Work order> Reproduce precisely the lines between the start of the data below and the line with "⁷⁵As has I = 3/2", both included.

---------------
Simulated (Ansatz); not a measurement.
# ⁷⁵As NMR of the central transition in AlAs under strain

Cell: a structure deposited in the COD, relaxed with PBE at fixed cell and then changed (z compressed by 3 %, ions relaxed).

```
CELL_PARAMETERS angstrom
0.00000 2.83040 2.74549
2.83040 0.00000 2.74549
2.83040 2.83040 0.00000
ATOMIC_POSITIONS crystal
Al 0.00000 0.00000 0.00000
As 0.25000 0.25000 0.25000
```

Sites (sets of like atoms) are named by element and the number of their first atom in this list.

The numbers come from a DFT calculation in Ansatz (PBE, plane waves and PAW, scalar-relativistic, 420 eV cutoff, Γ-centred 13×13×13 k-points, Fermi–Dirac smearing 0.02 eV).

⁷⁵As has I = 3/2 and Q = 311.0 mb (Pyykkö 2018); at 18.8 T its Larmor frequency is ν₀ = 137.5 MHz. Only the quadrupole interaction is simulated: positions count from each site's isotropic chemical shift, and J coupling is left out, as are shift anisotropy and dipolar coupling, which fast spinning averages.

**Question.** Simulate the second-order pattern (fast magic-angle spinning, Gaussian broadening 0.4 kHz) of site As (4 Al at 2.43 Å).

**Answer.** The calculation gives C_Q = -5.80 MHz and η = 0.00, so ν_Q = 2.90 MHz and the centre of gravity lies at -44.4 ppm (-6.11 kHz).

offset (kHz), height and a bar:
---------------

Expected answer>
Simulated (Ansatz); not a measurement.
# ⁷⁵As NMR of the central transition in AlAs under strain

Cell: a structure deposited in the COD, relaxed with PBE at fixed cell and then changed (z compressed by 3 %, ions relaxed).

```
CELL_PARAMETERS angstrom
0.00000 2.83040 2.74549
2.83040 0.00000 2.74549
2.83040 2.83040 0.00000
ATOMIC_POSITIONS crystal
Al 0.00000 0.00000 0.00000
As 0.25000 0.25000 0.25000
```

Sites (sets of like atoms) are named by element and the number of their first atom in this list.

The numbers come from a DFT calculation in Ansatz (PBE, plane waves and PAW, scalar-relativistic, 420 eV cutoff, Γ-centred 13×13×13 k-points, Fermi–Dirac smearing 0.02 eV).

⁷⁵As has I = 3/2 and Q = 311.0 mb (Pyykkö 2018); at 18.8 T its Larmor frequency is ν₀ = 137.5 MHz. Only the quadrupole interaction is simulated: positions count from each site's isotropic chemical shift, and J coupling is left out, as are shift anisotropy and dipolar coupling, which fast spinning averages.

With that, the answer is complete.